__Stored data__.
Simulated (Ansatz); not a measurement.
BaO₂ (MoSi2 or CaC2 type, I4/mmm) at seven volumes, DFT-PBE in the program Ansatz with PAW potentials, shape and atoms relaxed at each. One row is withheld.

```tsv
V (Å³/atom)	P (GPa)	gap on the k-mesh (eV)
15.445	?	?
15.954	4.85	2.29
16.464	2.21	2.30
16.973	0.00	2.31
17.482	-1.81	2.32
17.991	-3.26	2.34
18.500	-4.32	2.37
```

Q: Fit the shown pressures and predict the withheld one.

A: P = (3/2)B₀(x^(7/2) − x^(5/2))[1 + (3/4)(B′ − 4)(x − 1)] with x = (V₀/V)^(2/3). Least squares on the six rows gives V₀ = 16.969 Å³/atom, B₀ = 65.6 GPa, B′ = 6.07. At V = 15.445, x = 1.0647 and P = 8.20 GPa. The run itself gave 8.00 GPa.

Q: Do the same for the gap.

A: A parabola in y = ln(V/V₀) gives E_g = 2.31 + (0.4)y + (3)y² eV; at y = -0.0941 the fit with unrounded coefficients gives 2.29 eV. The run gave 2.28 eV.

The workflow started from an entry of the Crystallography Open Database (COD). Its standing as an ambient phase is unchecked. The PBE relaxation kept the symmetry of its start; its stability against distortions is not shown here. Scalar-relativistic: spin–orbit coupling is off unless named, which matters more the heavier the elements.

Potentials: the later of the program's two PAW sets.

__Assigned task__. Above are the records; please copy exactly their first line and each line after it through the line containing "The workflow started", and no line after that.

__Written answer__.
Simulated (Ansatz); not a measurement.
BaO₂ (MoSi2 or CaC2 type, I4/mmm) at seven volumes, DFT-PBE in the program Ansatz with PAW potentials, shape and atoms relaxed at each. One row is withheld.

```tsv
V (Å³/atom)	P (GPa)	gap on the k-mesh (eV)
15.445	?	?
15.954	4.85	2.29
16.464	2.21	2.30
16.973	0.00	2.31
17.482	-1.81	2.32
17.991	-3.26	2.34
18.500	-4.32	2.37
```

Q: Fit the shown pressures and predict the withheld one.

A: P = (3/2)B₀(x^(7/2) − x^(5/2))[1 + (3/4)(B′ − 4)(x − 1)] with x = (V₀/V)^(2/3). Least squares on the six rows gives V₀ = 16.969 Å³/atom, B₀ = 65.6 GPa, B′ = 6.07. At V = 15.445, x = 1.0647 and P = 8.20 GPa. The run itself gave 8.00 GPa.

Q: Do the same for the gap.

A: A parabola in y = ln(V/V₀) gives E_g = 2.31 + (0.4)y + (3)y² eV; at y = -0.0941 the fit with unrounded coefficients gives 2.29 eV. The run gave 2.28 eV.

The workflow started from an entry of the Crystallography Open Database (COD). Its standing as an ambient phase is unchecked. The PBE relaxation kept the symmetry of its start; its stability against distortions is not shown here. Scalar-relativistic: spin–orbit coupling is off unless named, which matters more the heavier the elements.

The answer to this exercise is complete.